* Work instruction:
From the very first line down to the line containing "Question: what energy", write out the material exactly as it appears, and no more.

* Data shown:
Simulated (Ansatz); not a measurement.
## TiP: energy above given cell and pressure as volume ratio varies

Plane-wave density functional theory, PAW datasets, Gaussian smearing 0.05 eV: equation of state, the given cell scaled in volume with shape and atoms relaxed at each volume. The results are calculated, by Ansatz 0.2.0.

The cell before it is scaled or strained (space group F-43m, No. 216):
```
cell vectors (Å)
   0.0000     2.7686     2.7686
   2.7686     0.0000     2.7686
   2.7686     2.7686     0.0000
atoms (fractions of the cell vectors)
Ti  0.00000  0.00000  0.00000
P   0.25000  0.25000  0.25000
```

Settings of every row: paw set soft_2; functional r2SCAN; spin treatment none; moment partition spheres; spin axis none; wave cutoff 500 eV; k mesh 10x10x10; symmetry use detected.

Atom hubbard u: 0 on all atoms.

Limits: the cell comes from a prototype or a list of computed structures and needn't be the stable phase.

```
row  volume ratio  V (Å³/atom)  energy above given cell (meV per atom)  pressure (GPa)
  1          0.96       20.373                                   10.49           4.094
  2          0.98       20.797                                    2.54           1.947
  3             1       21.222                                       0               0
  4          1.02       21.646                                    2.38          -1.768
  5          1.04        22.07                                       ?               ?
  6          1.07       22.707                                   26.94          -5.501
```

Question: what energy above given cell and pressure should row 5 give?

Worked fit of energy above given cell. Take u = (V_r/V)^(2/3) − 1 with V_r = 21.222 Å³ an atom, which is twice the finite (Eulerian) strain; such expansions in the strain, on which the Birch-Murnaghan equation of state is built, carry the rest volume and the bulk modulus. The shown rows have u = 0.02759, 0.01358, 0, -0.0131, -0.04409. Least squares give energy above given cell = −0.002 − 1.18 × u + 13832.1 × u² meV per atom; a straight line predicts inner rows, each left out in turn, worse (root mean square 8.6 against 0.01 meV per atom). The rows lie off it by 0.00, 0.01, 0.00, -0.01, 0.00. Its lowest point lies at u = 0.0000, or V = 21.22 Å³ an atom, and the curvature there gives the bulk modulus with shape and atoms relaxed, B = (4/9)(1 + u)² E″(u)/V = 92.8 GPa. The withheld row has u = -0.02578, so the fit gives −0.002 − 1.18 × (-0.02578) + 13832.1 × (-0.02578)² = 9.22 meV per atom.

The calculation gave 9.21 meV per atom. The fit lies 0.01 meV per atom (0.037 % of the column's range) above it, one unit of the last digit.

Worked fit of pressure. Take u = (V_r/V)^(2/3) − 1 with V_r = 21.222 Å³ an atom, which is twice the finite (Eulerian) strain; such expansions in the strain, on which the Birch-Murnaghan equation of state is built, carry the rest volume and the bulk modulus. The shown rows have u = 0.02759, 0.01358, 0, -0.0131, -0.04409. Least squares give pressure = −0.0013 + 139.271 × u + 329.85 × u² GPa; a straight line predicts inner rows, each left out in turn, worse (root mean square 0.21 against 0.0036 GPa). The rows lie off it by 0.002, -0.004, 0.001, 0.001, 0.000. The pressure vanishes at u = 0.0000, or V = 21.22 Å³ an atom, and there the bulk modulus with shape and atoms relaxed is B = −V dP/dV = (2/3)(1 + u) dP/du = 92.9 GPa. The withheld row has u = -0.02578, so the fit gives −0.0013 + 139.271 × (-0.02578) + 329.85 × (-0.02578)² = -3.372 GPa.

* Written solution:
Simulated (Ansatz); not a measurement.
## TiP: energy above given cell and pressure as volume ratio varies

Plane-wave density functional theory, PAW datasets, Gaussian smearing 0.05 eV: equation of state, the given cell scaled in volume with shape and atoms relaxed at each volume. The results are calculated, by Ansatz 0.2.0.

The cell before it is scaled or strained (space group F-43m, No. 216):
```
cell vectors (Å)
   0.0000     2.7686     2.7686
   2.7686     0.0000     2.7686
   2.7686     2.7686     0.0000
atoms (fractions of the cell vectors)
Ti  0.00000  0.00000  0.00000
P   0.25000  0.25000  0.25000
```

Settings of every row: paw set soft_2; functional r2SCAN; spin treatment none; moment partition spheres; spin axis none; wave cutoff 500 eV; k mesh 10x10x10; symmetry use detected.

Atom hubbard u: 0 on all atoms.

Limits: the cell comes from a prototype or a list of computed structures and needn't be the stable phase.

```
row  volume ratio  V (Å³/atom)  energy above given cell (meV per atom)  pressure (GPa)
  1          0.96       20.373                                   10.49           4.094
  2          0.98       20.797                                    2.54           1.947
  3             1       21.222                                       0               0
  4          1.02       21.646                                    2.38          -1.768
  5          1.04        22.07                                       ?               ?
  6          1.07       22.707                                   26.94          -5.501
```

Question: what energy above given cell and pressure should row 5 give?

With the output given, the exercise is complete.